• **Data records**
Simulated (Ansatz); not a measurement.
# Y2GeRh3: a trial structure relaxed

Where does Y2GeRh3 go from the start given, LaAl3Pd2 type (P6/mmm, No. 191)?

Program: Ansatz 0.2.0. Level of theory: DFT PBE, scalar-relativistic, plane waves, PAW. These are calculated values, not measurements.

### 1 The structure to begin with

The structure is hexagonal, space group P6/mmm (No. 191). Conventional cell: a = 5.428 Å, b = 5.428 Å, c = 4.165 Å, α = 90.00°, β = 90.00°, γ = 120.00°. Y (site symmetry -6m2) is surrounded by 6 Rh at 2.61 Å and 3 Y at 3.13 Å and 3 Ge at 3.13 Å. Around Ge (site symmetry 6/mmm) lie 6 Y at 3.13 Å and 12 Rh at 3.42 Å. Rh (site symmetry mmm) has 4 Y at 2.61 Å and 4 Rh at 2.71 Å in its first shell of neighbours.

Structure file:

• **Work item**
Quote every line from the beginning of the entries up to and including the line that contains "The structure is".

• **Your response**
Simulated (Ansatz); not a measurement.
# Y2GeRh3: a trial structure relaxed

Where does Y2GeRh3 go from the start given, LaAl3Pd2 type (P6/mmm, No. 191)?

Program: Ansatz 0.2.0. Level of theory: DFT PBE, scalar-relativistic, plane waves, PAW. These are calculated values, not measurements.

### 1 The structure to begin with

The structure is hexagonal, space group P6/mmm (No. 191). Conventional cell: a = 5.428 Å, b = 5.428 Å, c = 4.165 Å, α = 90.00°, β = 90.00°, γ = 120.00°. Y (site symmetry -6m2) is surrounded by 6 Rh at 2.61 Å and 3 Y at 3.13 Å and 3 Ge at 3.13 Å. Around Ge (site symmetry 6/mmm) lie 6 Y at 3.13 Å and 12 Rh at 3.42 Å. Rh (site symmetry mmm) has 4 Y at 2.61 Å and 4 Rh at 2.71 Å in its first shell of neighbours.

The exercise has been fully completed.